● ● ● ●
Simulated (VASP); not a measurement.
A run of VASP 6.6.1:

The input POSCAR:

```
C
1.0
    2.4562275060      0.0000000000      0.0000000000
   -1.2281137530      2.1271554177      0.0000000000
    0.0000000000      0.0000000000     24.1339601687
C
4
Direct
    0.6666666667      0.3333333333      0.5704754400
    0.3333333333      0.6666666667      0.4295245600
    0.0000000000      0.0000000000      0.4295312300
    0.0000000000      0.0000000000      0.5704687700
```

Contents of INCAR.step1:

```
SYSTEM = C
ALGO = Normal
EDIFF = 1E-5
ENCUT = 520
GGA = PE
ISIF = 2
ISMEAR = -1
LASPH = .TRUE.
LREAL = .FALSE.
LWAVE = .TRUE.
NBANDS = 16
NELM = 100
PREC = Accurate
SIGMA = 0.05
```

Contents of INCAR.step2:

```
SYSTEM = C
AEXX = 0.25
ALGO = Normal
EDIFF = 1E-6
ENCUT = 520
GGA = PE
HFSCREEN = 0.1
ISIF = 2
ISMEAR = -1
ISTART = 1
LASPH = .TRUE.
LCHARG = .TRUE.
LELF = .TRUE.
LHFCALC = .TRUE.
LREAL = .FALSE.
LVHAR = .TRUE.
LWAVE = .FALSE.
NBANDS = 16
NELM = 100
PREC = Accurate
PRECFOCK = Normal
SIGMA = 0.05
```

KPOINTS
● ● ● ●

Transcribe all the material, making sure each line matches the original.

Written reply:
Simulated (VASP); not a measurement.
A run of VASP 6.6.1:

The input POSCAR:

```
C
1.0
    2.4562275060      0.0000000000      0.0000000000
   -1.2281137530      2.1271554177      0.0000000000
    0.0000000000      0.0000000000     24.1339601687
C
4
Direct
    0.6666666667      0.3333333333      0.5704754400
    0.3333333333      0.6666666667      0.4295245600
    0.0000000000      0.0000000000      0.4295312300
    0.0000000000      0.0000000000      0.5704687700
```

Contents of INCAR.step1:

```
SYSTEM = C
ALGO = Normal
EDIFF = 1E-5
ENCUT = 520
GGA = PE
ISIF = 2
ISMEAR = -1
LASPH = .TRUE.
LREAL = .FALSE.
LWAVE = .TRUE.
NBANDS = 16
NELM = 100
PREC = Accurate
SIGMA = 0.05
```

Contents of INCAR.step2:

```
SYSTEM = C
AEXX = 0.25
ALGO = Normal
EDIFF = 1E-6
ENCUT = 520
GGA = PE
HFSCREEN = 0.1
ISIF = 2
ISMEAR = -1
ISTART = 1
LASPH = .TRUE.
LCHARG = .TRUE.
LELF = .TRUE.
LHFCALC = .TRUE.
LREAL = .FALSE.
LVHAR = .TRUE.
LWAVE = .FALSE.
NBANDS = 16
NELM = 100
PREC = Accurate
PRECFOCK = Normal
SIGMA = 0.05
```

KPOINTS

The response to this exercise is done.